RECORD EXCERPTS:
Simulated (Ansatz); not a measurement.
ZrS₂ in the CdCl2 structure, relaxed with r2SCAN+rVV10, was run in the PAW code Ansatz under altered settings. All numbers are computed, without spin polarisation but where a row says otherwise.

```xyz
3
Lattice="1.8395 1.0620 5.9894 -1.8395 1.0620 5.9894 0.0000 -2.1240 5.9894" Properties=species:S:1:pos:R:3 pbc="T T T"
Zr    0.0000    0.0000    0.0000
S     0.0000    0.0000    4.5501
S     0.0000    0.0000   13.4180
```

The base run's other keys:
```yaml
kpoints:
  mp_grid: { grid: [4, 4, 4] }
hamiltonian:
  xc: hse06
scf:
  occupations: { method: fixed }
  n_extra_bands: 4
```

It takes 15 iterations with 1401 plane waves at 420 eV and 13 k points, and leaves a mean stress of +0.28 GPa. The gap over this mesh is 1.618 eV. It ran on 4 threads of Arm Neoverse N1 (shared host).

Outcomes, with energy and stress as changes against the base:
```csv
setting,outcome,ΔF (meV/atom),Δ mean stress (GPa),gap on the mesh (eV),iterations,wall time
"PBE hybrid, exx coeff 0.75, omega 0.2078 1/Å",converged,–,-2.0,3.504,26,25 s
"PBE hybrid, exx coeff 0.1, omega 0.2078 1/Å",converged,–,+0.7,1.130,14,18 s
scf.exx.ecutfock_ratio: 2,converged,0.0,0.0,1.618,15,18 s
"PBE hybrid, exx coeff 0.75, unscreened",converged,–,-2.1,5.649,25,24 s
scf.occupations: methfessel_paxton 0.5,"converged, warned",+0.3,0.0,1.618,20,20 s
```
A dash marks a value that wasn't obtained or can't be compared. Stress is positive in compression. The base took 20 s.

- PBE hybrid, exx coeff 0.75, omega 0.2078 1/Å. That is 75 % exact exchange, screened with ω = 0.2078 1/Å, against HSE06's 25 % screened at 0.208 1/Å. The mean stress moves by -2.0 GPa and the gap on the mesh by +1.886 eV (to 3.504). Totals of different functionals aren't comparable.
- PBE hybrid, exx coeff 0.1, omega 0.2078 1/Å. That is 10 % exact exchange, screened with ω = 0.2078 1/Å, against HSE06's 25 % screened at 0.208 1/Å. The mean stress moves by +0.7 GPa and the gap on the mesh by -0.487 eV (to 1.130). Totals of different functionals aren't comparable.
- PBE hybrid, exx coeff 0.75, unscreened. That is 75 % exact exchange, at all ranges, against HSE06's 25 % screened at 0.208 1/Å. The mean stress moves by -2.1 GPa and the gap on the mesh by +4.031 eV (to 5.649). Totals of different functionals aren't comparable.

WORK REQUEST:
Your task is to reproduce the entries exactly, starting at the first line and ending with the line containing "A dash marks".

ANSWER BOX:
Simulated (Ansatz); not a measurement.
ZrS₂ in the CdCl2 structure, relaxed with r2SCAN+rVV10, was run in the PAW code Ansatz under altered settings. All numbers are computed, without spin polarisation but where a row says otherwise.

```xyz
3
Lattice="1.8395 1.0620 5.9894 -1.8395 1.0620 5.9894 0.0000 -2.1240 5.9894" Properties=species:S:1:pos:R:3 pbc="T T T"
Zr    0.0000    0.0000    0.0000
S     0.0000    0.0000    4.5501
S     0.0000    0.0000   13.4180
```

The base run's other keys:
```yaml
kpoints:
  mp_grid: { grid: [4, 4, 4] }
hamiltonian:
  xc: hse06
scf:
  occupations: { method: fixed }
  n_extra_bands: 4
```

It takes 15 iterations with 1401 plane waves at 420 eV and 13 k points, and leaves a mean stress of +0.28 GPa. The gap over this mesh is 1.618 eV. It ran on 4 threads of Arm Neoverse N1 (shared host).

Outcomes, with energy and stress as changes against the base:
```csv
setting,outcome,ΔF (meV/atom),Δ mean stress (GPa),gap on the mesh (eV),iterations,wall time
"PBE hybrid, exx coeff 0.75, omega 0.2078 1/Å",converged,–,-2.0,3.504,26,25 s
"PBE hybrid, exx coeff 0.1, omega 0.2078 1/Å",converged,–,+0.7,1.130,14,18 s
scf.exx.ecutfock_ratio: 2,converged,0.0,0.0,1.618,15,18 s
"PBE hybrid, exx coeff 0.75, unscreened",converged,–,-2.1,5.649,25,24 s
scf.occupations: methfessel_paxton 0.5,"converged, warned",+0.3,0.0,1.618,20,20 s
```
A dash marks a value that wasn't obtained or can't be compared. Stress is positive in compression. The base took 20 s.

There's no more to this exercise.